*WORK REQUEST*:
Can you transcribe every record below exactly as it appears?

BEGIN INFORMATION SUPPLIED

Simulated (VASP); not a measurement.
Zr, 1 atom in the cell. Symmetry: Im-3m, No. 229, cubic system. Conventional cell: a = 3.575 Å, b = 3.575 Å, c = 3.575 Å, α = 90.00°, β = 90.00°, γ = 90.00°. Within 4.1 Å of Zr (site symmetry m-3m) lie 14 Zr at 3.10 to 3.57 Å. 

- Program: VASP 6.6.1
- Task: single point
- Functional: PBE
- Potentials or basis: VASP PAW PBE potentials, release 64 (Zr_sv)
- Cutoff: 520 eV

END INFORMATION SUPPLIED

*EXERCISE RESPONSE*:
Simulated (VASP); not a measurement.
Zr, 1 atom in the cell. Symmetry: Im-3m, No. 229, cubic system. Conventional cell: a = 3.575 Å, b = 3.575 Å, c = 3.575 Å, α = 90.00°, β = 90.00°, γ = 90.00°. Within 4.1 Å of Zr (site symmetry m-3m) lie 14 Zr at 3.10 to 3.57 Å. 

- Program: VASP 6.6.1
- Task: single point
- Functional: PBE
- Potentials or basis: VASP PAW PBE potentials, release 64 (Zr_sv)
- Cutoff: 520 eV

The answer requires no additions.